## Exercise data
++++++++
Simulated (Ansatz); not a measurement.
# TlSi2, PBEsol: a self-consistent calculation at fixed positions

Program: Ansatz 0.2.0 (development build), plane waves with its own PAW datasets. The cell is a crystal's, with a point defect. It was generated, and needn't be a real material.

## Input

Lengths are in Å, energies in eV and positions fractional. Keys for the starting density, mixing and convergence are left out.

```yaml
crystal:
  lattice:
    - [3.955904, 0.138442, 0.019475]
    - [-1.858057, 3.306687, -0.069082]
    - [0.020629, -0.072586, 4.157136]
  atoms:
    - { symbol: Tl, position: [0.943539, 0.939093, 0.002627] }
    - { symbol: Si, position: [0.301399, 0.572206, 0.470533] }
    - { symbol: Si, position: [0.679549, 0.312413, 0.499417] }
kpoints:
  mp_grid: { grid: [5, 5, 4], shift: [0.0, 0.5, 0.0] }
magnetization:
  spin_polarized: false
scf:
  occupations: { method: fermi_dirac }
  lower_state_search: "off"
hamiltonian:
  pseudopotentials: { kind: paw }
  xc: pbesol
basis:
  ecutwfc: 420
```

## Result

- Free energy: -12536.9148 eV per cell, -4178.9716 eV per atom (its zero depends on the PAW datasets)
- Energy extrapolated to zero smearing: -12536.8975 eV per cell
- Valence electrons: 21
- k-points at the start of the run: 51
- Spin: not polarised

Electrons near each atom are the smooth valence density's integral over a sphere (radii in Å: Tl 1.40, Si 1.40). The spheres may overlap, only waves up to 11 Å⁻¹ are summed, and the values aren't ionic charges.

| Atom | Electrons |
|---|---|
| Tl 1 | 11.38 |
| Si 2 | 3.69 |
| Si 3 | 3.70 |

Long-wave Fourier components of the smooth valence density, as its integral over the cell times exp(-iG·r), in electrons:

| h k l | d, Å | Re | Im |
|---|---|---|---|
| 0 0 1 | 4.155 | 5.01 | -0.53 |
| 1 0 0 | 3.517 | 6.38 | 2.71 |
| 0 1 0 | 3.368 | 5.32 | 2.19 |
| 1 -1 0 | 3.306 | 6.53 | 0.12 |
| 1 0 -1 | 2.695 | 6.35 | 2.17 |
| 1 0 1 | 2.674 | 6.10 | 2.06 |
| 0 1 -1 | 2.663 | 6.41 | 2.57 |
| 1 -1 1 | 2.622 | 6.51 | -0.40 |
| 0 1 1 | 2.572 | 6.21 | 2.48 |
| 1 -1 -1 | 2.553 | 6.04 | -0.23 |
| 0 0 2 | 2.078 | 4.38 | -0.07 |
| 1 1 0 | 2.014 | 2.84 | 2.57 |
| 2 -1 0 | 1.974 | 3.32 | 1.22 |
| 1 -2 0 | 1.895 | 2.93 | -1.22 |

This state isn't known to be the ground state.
++++++++

## Requirement
Set down the lines of the records exactly, from the first one through the line containing "- Free energy: -12536.9148", and add nothing else.

## Response
Simulated (Ansatz); not a measurement.
# TlSi2, PBEsol: a self-consistent calculation at fixed positions

Program: Ansatz 0.2.0 (development build), plane waves with its own PAW datasets. The cell is a crystal's, with a point defect. It was generated, and needn't be a real material.

## Input

Lengths are in Å, energies in eV and positions fractional. Keys for the starting density, mixing and convergence are left out.

```yaml
crystal:
  lattice:
    - [3.955904, 0.138442, 0.019475]
    - [-1.858057, 3.306687, -0.069082]
    - [0.020629, -0.072586, 4.157136]
  atoms:
    - { symbol: Tl, position: [0.943539, 0.939093, 0.002627] }
    - { symbol: Si, position: [0.301399, 0.572206, 0.470533] }
    - { symbol: Si, position: [0.679549, 0.312413, 0.499417] }
kpoints:
  mp_grid: { grid: [5, 5, 4], shift: [0.0, 0.5, 0.0] }
magnetization:
  spin_polarized: false
scf:
  occupations: { method: fermi_dirac }
  lower_state_search: "off"
hamiltonian:
  pseudopotentials: { kind: paw }
  xc: pbesol
basis:
  ecutwfc: 420
```

## Result

- Free energy: -12536.9148 eV per cell, -4178.9716 eV per atom (its zero depends on the PAW datasets)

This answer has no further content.